— Information shown —
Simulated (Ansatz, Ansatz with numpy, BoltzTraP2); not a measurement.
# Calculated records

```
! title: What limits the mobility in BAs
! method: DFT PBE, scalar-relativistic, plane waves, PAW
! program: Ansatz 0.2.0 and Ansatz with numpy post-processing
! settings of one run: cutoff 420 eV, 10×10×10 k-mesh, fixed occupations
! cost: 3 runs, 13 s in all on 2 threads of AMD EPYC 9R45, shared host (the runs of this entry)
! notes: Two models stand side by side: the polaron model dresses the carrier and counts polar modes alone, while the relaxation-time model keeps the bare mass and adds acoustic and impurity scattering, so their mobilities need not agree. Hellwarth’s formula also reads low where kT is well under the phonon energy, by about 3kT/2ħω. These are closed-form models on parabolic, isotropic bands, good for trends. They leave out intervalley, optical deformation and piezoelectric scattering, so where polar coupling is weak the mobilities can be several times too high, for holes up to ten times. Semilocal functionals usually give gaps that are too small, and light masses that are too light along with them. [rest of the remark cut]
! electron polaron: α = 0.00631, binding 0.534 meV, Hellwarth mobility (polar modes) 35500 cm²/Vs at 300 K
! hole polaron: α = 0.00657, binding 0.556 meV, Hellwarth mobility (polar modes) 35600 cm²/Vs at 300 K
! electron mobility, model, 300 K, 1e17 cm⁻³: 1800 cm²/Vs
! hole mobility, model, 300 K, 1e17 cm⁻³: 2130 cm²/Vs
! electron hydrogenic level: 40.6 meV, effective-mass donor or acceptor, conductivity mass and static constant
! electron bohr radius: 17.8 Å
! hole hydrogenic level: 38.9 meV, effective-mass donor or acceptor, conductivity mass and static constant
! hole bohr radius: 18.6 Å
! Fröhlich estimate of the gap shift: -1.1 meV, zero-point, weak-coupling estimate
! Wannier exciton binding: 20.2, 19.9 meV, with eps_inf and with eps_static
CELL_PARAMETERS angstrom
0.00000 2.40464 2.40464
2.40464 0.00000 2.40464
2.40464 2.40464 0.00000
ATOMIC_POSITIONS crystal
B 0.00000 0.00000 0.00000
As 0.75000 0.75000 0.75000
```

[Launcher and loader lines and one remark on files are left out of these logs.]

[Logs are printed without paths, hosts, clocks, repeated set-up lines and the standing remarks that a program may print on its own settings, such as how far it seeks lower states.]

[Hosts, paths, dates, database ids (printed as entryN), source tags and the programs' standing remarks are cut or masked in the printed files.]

— Work request —
After locating the line with "[Launcher and loader" in the material above, return it and each line after it exactly, ending at the line with "[Logs are printed".

— Expected answer —
[Launcher and loader lines and one remark on files are left out of these logs.]

[Logs are printed without paths, hosts, clocks, repeated set-up lines and the standing remarks that a program may print on its own settings, such as how far it seeks lower states.]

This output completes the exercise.